Listed entries:
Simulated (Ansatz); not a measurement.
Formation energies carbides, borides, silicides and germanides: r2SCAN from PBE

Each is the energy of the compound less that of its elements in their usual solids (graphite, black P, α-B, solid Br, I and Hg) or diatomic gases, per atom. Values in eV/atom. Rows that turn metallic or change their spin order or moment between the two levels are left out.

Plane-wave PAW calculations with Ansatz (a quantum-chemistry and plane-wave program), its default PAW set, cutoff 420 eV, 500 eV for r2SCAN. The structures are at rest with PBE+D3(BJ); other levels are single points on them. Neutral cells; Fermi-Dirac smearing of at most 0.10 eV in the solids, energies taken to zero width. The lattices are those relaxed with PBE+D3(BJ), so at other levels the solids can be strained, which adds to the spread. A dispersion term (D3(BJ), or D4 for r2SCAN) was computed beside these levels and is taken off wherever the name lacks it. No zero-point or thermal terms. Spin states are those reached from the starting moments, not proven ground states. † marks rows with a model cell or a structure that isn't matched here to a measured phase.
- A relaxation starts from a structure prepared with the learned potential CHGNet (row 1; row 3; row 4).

Assigned task:
What you write must match the material above exactly and in full.

Written solution:
Simulated (Ansatz); not a measurement.
Formation energies carbides, borides, silicides and germanides: r2SCAN from PBE

Each is the energy of the compound less that of its elements in their usual solids (graphite, black P, α-B, solid Br, I and Hg) or diatomic gases, per atom. Values in eV/atom. Rows that turn metallic or change their spin order or moment between the two levels are left out.

Plane-wave PAW calculations with Ansatz (a quantum-chemistry and plane-wave program), its default PAW set, cutoff 420 eV, 500 eV for r2SCAN. The structures are at rest with PBE+D3(BJ); other levels are single points on them. Neutral cells; Fermi-Dirac smearing of at most 0.10 eV in the solids, energies taken to zero width. The lattices are those relaxed with PBE+D3(BJ), so at other levels the solids can be strained, which adds to the spread. A dispersion term (D3(BJ), or D4 for r2SCAN) was computed beside these levels and is taken off wherever the name lacks it. No zero-point or thermal terms. Spin states are those reached from the starting moments, not proven ground states. † marks rows with a model cell or a structure that isn't matched here to a measured phase.
- A relaxation starts from a structure prepared with the learned potential CHGNet (row 1; row 3; row 4).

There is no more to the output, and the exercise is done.